→ Exercise data
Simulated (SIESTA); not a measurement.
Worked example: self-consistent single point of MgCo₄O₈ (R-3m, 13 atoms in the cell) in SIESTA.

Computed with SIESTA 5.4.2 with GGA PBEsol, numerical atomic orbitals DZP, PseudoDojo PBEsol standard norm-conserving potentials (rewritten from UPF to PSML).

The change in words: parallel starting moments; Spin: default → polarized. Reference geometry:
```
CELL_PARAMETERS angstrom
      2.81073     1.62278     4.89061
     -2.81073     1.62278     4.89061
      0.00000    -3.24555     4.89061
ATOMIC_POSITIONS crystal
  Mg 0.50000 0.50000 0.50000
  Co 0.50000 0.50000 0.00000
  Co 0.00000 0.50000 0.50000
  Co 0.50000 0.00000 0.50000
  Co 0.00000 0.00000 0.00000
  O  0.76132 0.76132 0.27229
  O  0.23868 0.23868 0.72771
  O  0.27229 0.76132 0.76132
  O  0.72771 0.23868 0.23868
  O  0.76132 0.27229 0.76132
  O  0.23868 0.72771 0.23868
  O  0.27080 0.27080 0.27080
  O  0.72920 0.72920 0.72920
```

→ Required action
Start at the first line of the material and transcribe each line exactly, stopping once the line containing "Computed with SIESTA" has been written.

→ Solution
Simulated (SIESTA); not a measurement.
Worked example: self-consistent single point of MgCo₄O₈ (R-3m, 13 atoms in the cell) in SIESTA.

Computed with SIESTA 5.4.2 with GGA PBEsol, numerical atomic orbitals DZP, PseudoDojo PBEsol standard norm-conserving potentials (rewritten from UPF to PSML).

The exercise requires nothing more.